Work instruction: Pull out of the data below the stretch of lines bounded by the one containing "-0.22 | +0.041 |" and the one containing "Each end is", both bounds included, unchanged.

Data extracts:
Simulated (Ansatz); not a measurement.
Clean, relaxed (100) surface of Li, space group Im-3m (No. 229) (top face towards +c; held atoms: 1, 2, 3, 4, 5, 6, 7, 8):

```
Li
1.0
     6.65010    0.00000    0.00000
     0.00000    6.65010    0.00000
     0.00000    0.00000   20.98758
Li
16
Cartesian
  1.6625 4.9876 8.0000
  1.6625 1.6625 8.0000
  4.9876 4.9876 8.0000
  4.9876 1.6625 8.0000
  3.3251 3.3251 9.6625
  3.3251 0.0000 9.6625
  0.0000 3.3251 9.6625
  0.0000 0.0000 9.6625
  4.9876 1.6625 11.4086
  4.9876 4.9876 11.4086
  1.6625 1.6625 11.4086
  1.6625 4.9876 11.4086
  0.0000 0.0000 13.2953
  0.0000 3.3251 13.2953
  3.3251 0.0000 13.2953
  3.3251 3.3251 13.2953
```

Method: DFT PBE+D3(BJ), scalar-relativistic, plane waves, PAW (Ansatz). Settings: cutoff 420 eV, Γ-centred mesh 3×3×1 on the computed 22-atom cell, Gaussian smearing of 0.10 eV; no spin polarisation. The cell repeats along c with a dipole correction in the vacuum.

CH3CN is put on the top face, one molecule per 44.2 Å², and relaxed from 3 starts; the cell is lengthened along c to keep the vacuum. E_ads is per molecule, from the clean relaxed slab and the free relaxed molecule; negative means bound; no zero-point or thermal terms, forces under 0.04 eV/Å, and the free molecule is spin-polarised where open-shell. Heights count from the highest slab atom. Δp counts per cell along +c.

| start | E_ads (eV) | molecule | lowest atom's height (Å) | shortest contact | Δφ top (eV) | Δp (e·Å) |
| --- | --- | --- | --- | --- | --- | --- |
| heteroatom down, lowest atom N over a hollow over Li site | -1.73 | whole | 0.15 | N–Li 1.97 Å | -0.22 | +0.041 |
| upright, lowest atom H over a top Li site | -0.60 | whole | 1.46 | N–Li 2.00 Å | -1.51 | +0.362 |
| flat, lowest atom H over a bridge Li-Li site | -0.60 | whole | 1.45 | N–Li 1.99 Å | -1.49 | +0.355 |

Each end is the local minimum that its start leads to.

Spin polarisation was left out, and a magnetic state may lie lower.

Exercise response:
| heteroatom down, lowest atom N over a hollow over Li site | -1.73 | whole | 0.15 | N–Li 1.97 Å | -0.22 | +0.041 |
| upright, lowest atom H over a top Li site | -0.60 | whole | 1.46 | N–Li 2.00 Å | -1.51 | +0.362 |
| flat, lowest atom H over a bridge Li-Li site | -0.60 | whole | 1.45 | N–Li 1.99 Å | -1.49 | +0.355 |

Each end is the local minimum that its start leads to.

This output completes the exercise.